• _Given entries_:
--
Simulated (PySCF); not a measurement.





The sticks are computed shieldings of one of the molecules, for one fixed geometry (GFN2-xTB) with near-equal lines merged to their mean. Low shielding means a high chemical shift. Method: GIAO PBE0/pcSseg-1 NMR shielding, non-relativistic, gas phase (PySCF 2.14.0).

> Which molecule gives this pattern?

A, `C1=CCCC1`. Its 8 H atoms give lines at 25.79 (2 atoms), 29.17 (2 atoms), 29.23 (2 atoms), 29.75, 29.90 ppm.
--

Take the listing above from its first line through the line containing "gives this pattern?", and transcribe that stretch exactly, with no other lines.

Simulated (PySCF); not a measurement.





The sticks are computed shieldings of one of the molecules, for one fixed geometry (GFN2-xTB) with near-equal lines merged to their mean. Low shielding means a high chemical shift. Method: GIAO PBE0/pcSseg-1 NMR shielding, non-relativistic, gas phase (PySCF 2.14.0).

> Which molecule gives this pattern?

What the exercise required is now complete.